> _Excerpted data_:
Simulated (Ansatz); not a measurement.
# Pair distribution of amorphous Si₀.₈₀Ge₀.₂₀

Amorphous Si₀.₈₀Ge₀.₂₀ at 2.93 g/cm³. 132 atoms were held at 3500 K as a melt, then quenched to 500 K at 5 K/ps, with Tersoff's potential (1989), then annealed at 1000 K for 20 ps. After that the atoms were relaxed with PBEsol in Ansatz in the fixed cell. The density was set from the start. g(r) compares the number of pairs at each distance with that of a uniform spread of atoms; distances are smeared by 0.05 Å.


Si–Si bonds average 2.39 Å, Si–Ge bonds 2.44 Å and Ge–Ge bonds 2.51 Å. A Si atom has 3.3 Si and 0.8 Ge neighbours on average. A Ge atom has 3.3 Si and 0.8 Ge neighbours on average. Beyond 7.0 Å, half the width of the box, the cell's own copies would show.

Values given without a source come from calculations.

> _Work instruction_: The response must restate every entry word for word.

> _Answer box_:
Simulated (Ansatz); not a measurement.
# Pair distribution of amorphous Si₀.₈₀Ge₀.₂₀

Amorphous Si₀.₈₀Ge₀.₂₀ at 2.93 g/cm³. 132 atoms were held at 3500 K as a melt, then quenched to 500 K at 5 K/ps, with Tersoff's potential (1989), then annealed at 1000 K for 20 ps. After that the atoms were relaxed with PBEsol in Ansatz in the fixed cell. The density was set from the start. g(r) compares the number of pairs at each distance with that of a uniform spread of atoms; distances are smeared by 0.05 Å.


Si–Si bonds average 2.39 Å, Si–Ge bonds 2.44 Å and Ge–Ge bonds 2.51 Å. A Si atom has 3.3 Si and 0.8 Ge neighbours on average. A Ge atom has 3.3 Si and 0.8 Ge neighbours on average. Beyond 7.0 Å, half the width of the box, the cell's own copies would show.

Values given without a source come from calculations.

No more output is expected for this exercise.